• _WORK ITEM_: Please restate the listing that follows without changing anything.

--------------------------------------------------

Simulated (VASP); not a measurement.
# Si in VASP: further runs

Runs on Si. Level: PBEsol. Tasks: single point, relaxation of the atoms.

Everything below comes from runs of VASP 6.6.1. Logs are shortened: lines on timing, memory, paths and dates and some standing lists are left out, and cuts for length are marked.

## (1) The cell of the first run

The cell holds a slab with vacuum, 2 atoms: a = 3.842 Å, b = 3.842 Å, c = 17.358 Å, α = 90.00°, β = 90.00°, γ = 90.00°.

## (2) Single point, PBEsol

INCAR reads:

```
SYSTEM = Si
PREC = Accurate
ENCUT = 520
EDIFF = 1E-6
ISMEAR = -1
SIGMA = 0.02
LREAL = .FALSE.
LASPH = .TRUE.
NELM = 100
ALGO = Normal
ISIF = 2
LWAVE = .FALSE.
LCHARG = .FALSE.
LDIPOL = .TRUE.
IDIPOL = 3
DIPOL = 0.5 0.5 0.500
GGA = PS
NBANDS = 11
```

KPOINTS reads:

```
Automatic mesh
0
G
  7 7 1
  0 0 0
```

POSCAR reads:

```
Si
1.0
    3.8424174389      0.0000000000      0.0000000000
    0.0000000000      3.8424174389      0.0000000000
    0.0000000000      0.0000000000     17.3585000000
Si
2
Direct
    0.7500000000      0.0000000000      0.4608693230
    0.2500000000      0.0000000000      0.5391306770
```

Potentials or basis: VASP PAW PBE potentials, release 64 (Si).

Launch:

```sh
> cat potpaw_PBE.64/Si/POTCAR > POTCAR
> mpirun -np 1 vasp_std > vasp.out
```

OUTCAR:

--------------------------------------------------

• _ANSWER SECTION_:
Simulated (VASP); not a measurement.
# Si in VASP: further runs

Runs on Si. Level: PBEsol. Tasks: single point, relaxation of the atoms.

Everything below comes from runs of VASP 6.6.1. Logs are shortened: lines on timing, memory, paths and dates and some standing lists are left out, and cuts for length are marked.

## (1) The cell of the first run

The cell holds a slab with vacuum, 2 atoms: a = 3.842 Å, b = 3.842 Å, c = 17.358 Å, α = 90.00°, β = 90.00°, γ = 90.00°.

## (2) Single point, PBEsol

INCAR reads:

```
SYSTEM = Si
PREC = Accurate
ENCUT = 520
EDIFF = 1E-6
ISMEAR = -1
SIGMA = 0.02
LREAL = .FALSE.
LASPH = .TRUE.
NELM = 100
ALGO = Normal
ISIF = 2
LWAVE = .FALSE.
LCHARG = .FALSE.
LDIPOL = .TRUE.
IDIPOL = 3
DIPOL = 0.5 0.5 0.500
GGA = PS
NBANDS = 11
```

KPOINTS reads:

```
Automatic mesh
0
G
  7 7 1
  0 0 0
```

POSCAR reads:

```
Si
1.0
    3.8424174389      0.0000000000      0.0000000000
    0.0000000000      3.8424174389      0.0000000000
    0.0000000000      0.0000000000     17.3585000000
Si
2
Direct
    0.7500000000      0.0000000000      0.4608693230
    0.2500000000      0.0000000000      0.5391306770
```

Potentials or basis: VASP PAW PBE potentials, release 64 (Si).

Launch:

```sh
> cat potpaw_PBE.64/Si/POTCAR > POTCAR
> mpirun -np 1 vasp_std > vasp.out
```

OUTCAR:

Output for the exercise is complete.